***

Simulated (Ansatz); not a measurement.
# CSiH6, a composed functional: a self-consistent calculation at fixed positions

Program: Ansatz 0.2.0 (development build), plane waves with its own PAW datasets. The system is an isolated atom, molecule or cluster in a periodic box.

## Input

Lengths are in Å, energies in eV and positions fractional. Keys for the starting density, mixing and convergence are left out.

***

Return the full listing. Leave every word as it stands.

YOUR RESPONSE:
Simulated (Ansatz); not a measurement.
# CSiH6, a composed functional: a self-consistent calculation at fixed positions

Program: Ansatz 0.2.0 (development build), plane waves with its own PAW datasets. The system is an isolated atom, molecule or cluster in a periodic box.

## Input

Lengths are in Å, energies in eV and positions fractional. Keys for the starting density, mixing and convergence are left out.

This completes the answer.